▸ EXERCISE
Give the data again, word for word.

----- GIVEN DATA -----

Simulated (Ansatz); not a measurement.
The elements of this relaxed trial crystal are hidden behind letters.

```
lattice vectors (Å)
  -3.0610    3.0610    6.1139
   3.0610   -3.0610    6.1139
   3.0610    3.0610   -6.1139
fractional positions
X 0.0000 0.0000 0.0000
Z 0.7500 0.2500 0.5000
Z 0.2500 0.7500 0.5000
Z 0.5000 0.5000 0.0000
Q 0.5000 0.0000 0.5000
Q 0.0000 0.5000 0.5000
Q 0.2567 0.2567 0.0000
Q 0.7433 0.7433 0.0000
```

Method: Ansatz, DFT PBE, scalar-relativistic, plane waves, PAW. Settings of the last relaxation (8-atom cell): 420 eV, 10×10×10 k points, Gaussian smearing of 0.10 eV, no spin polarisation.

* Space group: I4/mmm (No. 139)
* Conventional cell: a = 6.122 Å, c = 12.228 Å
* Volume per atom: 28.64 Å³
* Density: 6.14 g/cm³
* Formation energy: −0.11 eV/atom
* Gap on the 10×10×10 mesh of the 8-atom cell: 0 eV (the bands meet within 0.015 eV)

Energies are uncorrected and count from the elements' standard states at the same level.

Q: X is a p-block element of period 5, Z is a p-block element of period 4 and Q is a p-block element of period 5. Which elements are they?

-----

▸ SOLUTION
Simulated (Ansatz); not a measurement.
The elements of this relaxed trial crystal are hidden behind letters.

```
lattice vectors (Å)
  -3.0610    3.0610    6.1139
   3.0610   -3.0610    6.1139
   3.0610    3.0610   -6.1139
fractional positions
X 0.0000 0.0000 0.0000
Z 0.7500 0.2500 0.5000
Z 0.2500 0.7500 0.5000
Z 0.5000 0.5000 0.0000
Q 0.5000 0.0000 0.5000
Q 0.0000 0.5000 0.5000
Q 0.2567 0.2567 0.0000
Q 0.7433 0.7433 0.0000
```

Method: Ansatz, DFT PBE, scalar-relativistic, plane waves, PAW. Settings of the last relaxation (8-atom cell): 420 eV, 10×10×10 k points, Gaussian smearing of 0.10 eV, no spin polarisation.

* Space group: I4/mmm (No. 139)
* Conventional cell: a = 6.122 Å, c = 12.228 Å
* Volume per atom: 28.64 Å³
* Density: 6.14 g/cm³
* Formation energy: −0.11 eV/atom
* Gap on the 10×10×10 mesh of the 8-atom cell: 0 eV (the bands meet within 0.015 eV)

Energies are uncorrected and count from the elements' standard states at the same level.

Q: X is a p-block element of period 5, Z is a p-block element of period 4 and Q is a p-block element of period 5. Which elements are they?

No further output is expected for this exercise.